● WORK TASK
The records appear below. Copy each one exactly.

<<<<
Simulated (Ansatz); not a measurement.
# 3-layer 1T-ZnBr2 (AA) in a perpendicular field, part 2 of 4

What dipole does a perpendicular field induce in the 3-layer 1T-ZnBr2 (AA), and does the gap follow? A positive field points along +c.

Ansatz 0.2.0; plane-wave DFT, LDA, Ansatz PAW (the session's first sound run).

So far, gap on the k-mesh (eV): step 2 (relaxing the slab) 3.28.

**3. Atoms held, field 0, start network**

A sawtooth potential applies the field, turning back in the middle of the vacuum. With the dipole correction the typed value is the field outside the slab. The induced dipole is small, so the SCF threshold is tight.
>>>>

● TASK RESPONSE
Simulated (Ansatz); not a measurement.
# 3-layer 1T-ZnBr2 (AA) in a perpendicular field, part 2 of 4

What dipole does a perpendicular field induce in the 3-layer 1T-ZnBr2 (AA), and does the gap follow? A positive field points along +c.

Ansatz 0.2.0; plane-wave DFT, LDA, Ansatz PAW (the session's first sound run).

So far, gap on the k-mesh (eV): step 2 (relaxing the slab) 3.28.

**3. Atoms held, field 0, start network**

A sawtooth potential applies the field, turning back in the middle of the vacuum. With the dipole correction the typed value is the field outside the slab. The induced dipole is small, so the SCF threshold is tight.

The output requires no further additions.